──────────────────────────────
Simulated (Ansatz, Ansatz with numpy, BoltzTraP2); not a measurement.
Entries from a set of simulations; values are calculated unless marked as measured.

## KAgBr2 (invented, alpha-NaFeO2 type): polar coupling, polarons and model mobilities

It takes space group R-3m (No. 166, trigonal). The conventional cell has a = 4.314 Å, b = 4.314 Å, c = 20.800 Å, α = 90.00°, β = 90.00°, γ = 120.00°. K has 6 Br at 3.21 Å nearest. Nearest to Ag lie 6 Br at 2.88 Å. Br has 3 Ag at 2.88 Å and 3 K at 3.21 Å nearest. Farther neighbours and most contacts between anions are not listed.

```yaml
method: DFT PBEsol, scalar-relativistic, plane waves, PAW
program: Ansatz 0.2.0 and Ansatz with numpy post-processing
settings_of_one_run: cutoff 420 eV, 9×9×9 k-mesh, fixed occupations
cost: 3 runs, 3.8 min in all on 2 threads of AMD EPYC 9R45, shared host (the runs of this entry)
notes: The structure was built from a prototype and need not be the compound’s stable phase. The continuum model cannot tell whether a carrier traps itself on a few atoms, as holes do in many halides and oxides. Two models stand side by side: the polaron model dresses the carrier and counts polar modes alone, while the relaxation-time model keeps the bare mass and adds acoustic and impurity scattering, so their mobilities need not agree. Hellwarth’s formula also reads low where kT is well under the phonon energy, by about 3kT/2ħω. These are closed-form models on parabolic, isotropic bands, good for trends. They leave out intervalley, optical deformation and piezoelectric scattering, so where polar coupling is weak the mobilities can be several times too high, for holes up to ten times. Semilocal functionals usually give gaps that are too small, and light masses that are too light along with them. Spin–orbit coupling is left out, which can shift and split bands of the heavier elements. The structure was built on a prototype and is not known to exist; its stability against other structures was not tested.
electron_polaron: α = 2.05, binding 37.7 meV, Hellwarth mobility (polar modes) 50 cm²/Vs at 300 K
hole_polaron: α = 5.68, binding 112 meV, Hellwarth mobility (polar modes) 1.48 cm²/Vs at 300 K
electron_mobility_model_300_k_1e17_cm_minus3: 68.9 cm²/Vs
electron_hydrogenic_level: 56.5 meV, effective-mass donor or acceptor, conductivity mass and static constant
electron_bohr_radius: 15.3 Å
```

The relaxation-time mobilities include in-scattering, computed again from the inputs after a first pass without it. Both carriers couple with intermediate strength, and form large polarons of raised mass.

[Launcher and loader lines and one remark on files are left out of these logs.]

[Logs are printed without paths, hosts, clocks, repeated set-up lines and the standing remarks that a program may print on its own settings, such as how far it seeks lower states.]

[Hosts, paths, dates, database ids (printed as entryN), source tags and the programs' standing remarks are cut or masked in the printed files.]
──────────────────────────────

• _EXERCISE_
Once the line with "[Launcher and loader" is found in the records above, print exactly that line and every line after it through the line with "[Logs are printed".

• _EXERCISE SOLUTION_
[Launcher and loader lines and one remark on files are left out of these logs.]

[Logs are printed without paths, hosts, clocks, repeated set-up lines and the standing remarks that a program may print on its own settings, such as how far it seeks lower states.]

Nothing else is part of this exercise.